▬▬▬
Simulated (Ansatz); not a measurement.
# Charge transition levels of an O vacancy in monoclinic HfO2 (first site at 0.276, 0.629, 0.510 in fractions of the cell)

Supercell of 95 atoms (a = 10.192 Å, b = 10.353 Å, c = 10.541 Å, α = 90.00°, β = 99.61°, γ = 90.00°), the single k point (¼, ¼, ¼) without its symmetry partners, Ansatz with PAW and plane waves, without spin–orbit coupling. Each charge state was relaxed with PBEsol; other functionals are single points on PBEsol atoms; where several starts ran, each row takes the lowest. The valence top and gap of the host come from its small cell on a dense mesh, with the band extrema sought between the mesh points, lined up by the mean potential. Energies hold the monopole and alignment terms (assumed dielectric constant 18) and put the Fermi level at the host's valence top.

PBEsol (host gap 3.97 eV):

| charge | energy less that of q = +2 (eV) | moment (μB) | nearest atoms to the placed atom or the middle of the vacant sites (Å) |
▬▬▬

■ Brief ■
Without omitting anything, retype all of the material above exactly.

■ Answer space ■
Simulated (Ansatz); not a measurement.
# Charge transition levels of an O vacancy in monoclinic HfO2 (first site at 0.276, 0.629, 0.510 in fractions of the cell)

Supercell of 95 atoms (a = 10.192 Å, b = 10.353 Å, c = 10.541 Å, α = 90.00°, β = 99.61°, γ = 90.00°), the single k point (¼, ¼, ¼) without its symmetry partners, Ansatz with PAW and plane waves, without spin–orbit coupling. Each charge state was relaxed with PBEsol; other functionals are single points on PBEsol atoms; where several starts ran, each row takes the lowest. The valence top and gap of the host come from its small cell on a dense mesh, with the band extrema sought between the mesh points, lined up by the mean potential. Energies hold the monopole and alignment terms (assumed dielectric constant 18) and put the Fermi level at the host's valence top.

PBEsol (host gap 3.97 eV):

| charge | energy less that of q = +2 (eV) | moment (μB) | nearest atoms to the placed atom or the middle of the vacant sites (Å) |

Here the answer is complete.